## Supplied data
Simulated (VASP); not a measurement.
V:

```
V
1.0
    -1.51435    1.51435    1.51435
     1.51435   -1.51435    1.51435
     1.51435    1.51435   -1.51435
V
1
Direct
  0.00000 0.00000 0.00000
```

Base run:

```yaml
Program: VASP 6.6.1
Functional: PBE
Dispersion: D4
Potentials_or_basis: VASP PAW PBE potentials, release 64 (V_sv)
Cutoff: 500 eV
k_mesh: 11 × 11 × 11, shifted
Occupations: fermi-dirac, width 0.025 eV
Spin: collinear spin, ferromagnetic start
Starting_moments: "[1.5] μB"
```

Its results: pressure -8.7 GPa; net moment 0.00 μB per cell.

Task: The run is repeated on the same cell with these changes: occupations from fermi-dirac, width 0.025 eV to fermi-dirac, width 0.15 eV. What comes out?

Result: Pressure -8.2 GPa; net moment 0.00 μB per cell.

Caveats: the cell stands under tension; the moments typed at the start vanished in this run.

## Work request
Using the records above, repeat exactly the lines from the first one through the line with "Task: The run".

## Problem solution
Simulated (VASP); not a measurement.
V:

```
V
1.0
    -1.51435    1.51435    1.51435
     1.51435   -1.51435    1.51435
     1.51435    1.51435   -1.51435
V
1
Direct
  0.00000 0.00000 0.00000
```

Base run:

```yaml
Program: VASP 6.6.1
Functional: PBE
Dispersion: D4
Potentials_or_basis: VASP PAW PBE potentials, release 64 (V_sv)
Cutoff: 500 eV
k_mesh: 11 × 11 × 11, shifted
Occupations: fermi-dirac, width 0.025 eV
Spin: collinear spin, ferromagnetic start
Starting_moments: "[1.5] μB"
```

Its results: pressure -8.7 GPa; net moment 0.00 μB per cell.

Task: The run is repeated on the same cell with these changes: occupations from fermi-dirac, width 0.025 eV to fermi-dirac, width 0.15 eV. What comes out?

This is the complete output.